Assignment> Which lines run from the start of the data below to the line containing "- Valence electrons: 51"? Set them down exactly, with none added.

--

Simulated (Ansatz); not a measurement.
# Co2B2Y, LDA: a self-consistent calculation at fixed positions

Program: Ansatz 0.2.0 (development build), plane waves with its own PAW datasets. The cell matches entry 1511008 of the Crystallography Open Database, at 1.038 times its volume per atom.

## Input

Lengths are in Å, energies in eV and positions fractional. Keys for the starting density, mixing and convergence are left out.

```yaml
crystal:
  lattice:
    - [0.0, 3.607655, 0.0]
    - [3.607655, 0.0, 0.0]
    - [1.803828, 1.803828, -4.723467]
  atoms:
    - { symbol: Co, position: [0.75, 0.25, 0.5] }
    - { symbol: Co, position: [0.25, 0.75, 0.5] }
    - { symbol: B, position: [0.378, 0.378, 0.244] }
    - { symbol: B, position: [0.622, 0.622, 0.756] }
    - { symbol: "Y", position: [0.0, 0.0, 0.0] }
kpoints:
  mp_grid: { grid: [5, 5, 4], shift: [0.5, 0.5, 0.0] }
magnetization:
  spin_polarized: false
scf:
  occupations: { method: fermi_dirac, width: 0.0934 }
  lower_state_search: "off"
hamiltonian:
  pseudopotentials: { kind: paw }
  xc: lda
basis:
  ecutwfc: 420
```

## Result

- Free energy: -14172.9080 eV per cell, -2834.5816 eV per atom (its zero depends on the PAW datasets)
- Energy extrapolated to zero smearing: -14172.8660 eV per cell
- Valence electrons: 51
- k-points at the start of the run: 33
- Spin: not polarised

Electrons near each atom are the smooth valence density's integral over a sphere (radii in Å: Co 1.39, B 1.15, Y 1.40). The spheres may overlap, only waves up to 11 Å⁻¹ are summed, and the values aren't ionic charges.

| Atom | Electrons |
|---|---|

--

Written response>
Simulated (Ansatz); not a measurement.
# Co2B2Y, LDA: a self-consistent calculation at fixed positions

Program: Ansatz 0.2.0 (development build), plane waves with its own PAW datasets. The cell matches entry 1511008 of the Crystallography Open Database, at 1.038 times its volume per atom.

## Input

Lengths are in Å, energies in eV and positions fractional. Keys for the starting density, mixing and convergence are left out.

```yaml
crystal:
  lattice:
    - [0.0, 3.607655, 0.0]
    - [3.607655, 0.0, 0.0]
    - [1.803828, 1.803828, -4.723467]
  atoms:
    - { symbol: Co, position: [0.75, 0.25, 0.5] }
    - { symbol: Co, position: [0.25, 0.75, 0.5] }
    - { symbol: B, position: [0.378, 0.378, 0.244] }
    - { symbol: B, position: [0.622, 0.622, 0.756] }
    - { symbol: "Y", position: [0.0, 0.0, 0.0] }
kpoints:
  mp_grid: { grid: [5, 5, 4], shift: [0.5, 0.5, 0.0] }
magnetization:
  spin_polarized: false
scf:
  occupations: { method: fermi_dirac, width: 0.0934 }
  lower_state_search: "off"
hamiltonian:
  pseudopotentials: { kind: paw }
  xc: lda
basis:
  ecutwfc: 420
```

## Result

- Free energy: -14172.9080 eV per cell, -2834.5816 eV per atom (its zero depends on the PAW datasets)
- Energy extrapolated to zero smearing: -14172.8660 eV per cell
- Valence electrons: 51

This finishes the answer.